TASK ITEM: Please copy the lines below exactly, from the first one through the line showing "Runs on H23NO10.".

INFORMATION SHOWN:
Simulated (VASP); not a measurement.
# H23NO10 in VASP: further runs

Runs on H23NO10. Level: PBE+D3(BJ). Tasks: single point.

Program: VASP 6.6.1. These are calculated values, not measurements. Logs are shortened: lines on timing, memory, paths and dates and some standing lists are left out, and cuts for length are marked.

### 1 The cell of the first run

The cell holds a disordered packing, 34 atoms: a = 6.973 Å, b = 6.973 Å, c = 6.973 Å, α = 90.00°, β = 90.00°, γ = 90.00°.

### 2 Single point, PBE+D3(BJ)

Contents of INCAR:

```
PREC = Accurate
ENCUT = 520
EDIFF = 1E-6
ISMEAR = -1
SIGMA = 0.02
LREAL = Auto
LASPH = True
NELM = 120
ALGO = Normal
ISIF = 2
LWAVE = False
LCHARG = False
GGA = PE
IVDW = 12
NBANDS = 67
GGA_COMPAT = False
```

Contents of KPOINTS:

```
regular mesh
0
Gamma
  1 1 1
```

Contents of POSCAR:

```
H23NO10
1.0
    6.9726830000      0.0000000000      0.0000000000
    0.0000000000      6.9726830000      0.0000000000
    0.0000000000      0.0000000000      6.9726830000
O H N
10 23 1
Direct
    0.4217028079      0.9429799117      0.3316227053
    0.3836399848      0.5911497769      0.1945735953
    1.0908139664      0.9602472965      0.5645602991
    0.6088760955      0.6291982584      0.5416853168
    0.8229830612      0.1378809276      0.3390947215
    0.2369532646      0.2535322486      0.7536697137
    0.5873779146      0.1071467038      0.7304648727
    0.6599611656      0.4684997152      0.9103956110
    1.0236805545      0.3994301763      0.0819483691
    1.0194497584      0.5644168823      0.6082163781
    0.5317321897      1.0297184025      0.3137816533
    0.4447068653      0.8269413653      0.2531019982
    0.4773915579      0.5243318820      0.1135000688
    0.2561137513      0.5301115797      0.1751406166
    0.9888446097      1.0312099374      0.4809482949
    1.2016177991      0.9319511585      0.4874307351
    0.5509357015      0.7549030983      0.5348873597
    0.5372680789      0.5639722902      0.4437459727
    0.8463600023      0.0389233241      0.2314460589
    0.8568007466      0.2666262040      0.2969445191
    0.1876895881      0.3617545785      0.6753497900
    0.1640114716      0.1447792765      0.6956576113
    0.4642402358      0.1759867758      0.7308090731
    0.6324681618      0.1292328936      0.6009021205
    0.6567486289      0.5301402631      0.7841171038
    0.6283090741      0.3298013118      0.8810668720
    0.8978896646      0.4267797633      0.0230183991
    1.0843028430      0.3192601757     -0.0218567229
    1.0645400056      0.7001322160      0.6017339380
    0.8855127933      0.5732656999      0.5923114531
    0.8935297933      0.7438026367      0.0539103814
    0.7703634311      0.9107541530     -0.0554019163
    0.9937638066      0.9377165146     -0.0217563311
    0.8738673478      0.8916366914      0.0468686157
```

EXERCISE SOLUTION:
Simulated (VASP); not a measurement.
# H23NO10 in VASP: further runs

Runs on H23NO10. Level: PBE+D3(BJ). Tasks: single point.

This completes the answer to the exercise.